## Work item
Reproduce the full listing that appears beneath this instruction exactly.

## Material provided
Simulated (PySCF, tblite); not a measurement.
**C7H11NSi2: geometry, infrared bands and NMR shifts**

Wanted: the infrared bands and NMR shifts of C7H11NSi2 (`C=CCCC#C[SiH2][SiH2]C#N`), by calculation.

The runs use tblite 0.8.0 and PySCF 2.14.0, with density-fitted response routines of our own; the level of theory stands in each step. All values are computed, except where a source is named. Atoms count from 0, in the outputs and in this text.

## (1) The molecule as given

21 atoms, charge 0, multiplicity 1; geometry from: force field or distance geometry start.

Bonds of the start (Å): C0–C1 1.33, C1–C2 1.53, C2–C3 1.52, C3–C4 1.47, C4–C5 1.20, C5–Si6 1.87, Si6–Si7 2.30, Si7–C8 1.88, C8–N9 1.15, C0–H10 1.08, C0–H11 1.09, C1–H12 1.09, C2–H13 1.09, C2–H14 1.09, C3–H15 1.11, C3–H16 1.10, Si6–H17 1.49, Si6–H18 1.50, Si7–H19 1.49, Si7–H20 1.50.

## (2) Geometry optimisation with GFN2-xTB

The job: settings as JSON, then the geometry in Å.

## Solution
Simulated (PySCF, tblite); not a measurement.
**C7H11NSi2: geometry, infrared bands and NMR shifts**

Wanted: the infrared bands and NMR shifts of C7H11NSi2 (`C=CCCC#C[SiH2][SiH2]C#N`), by calculation.

The runs use tblite 0.8.0 and PySCF 2.14.0, with density-fitted response routines of our own; the level of theory stands in each step. All values are computed, except where a source is named. Atoms count from 0, in the outputs and in this text.

## (1) The molecule as given

21 atoms, charge 0, multiplicity 1; geometry from: force field or distance geometry start.

Bonds of the start (Å): C0–C1 1.33, C1–C2 1.53, C2–C3 1.52, C3–C4 1.47, C4–C5 1.20, C5–Si6 1.87, Si6–Si7 2.30, Si7–C8 1.88, C8–N9 1.15, C0–H10 1.08, C0–H11 1.09, C1–H12 1.09, C2–H13 1.09, C2–H14 1.09, C3–H15 1.11, C3–H16 1.10, Si6–H17 1.49, Si6–H18 1.50, Si7–H19 1.49, Si7–H20 1.50.

## (2) Geometry optimisation with GFN2-xTB

The job: settings as JSON, then the geometry in Å.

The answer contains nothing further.